Transcribe the listing from its top line through the line with "## Step 1: The system as given". Keep it exact, both ends included, and add nothing.

##############################

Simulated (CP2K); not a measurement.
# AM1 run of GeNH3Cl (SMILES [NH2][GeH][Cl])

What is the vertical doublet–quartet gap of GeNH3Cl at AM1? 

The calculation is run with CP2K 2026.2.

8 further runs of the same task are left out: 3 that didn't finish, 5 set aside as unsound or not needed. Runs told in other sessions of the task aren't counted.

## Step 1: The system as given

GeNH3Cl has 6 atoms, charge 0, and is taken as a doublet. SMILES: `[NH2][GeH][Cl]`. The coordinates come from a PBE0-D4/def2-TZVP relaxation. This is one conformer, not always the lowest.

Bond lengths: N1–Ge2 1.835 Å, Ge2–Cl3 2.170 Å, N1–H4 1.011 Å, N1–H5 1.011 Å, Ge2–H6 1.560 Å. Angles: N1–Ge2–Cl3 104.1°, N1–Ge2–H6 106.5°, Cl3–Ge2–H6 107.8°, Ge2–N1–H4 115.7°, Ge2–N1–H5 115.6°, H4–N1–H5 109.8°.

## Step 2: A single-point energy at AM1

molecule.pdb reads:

##############################

_Your solution:_
Simulated (CP2K); not a measurement.
# AM1 run of GeNH3Cl (SMILES [NH2][GeH][Cl])

What is the vertical doublet–quartet gap of GeNH3Cl at AM1? 

The calculation is run with CP2K 2026.2.

8 further runs of the same task are left out: 3 that didn't finish, 5 set aside as unsound or not needed. Runs told in other sessions of the task aren't counted.

## Step 1: The system as given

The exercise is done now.